-- WORK INSTRUCTION --
What appears in the data must be reproduced exactly.

-- INFORMATION PROVIDED --
----------------
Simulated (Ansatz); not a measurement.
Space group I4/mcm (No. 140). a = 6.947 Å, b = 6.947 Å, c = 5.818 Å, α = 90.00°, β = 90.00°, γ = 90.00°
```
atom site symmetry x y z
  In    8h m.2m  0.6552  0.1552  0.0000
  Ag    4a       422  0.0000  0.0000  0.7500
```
----------------

-- TASK OUTPUT --
Simulated (Ansatz); not a measurement.
Space group I4/mcm (No. 140). a = 6.947 Å, b = 6.947 Å, c = 5.818 Å, α = 90.00°, β = 90.00°, γ = 90.00°
```
atom site symmetry x y z
  In    8h m.2m  0.6552  0.1552  0.0000
  Ag    4a       422  0.0000  0.0000  0.7500
```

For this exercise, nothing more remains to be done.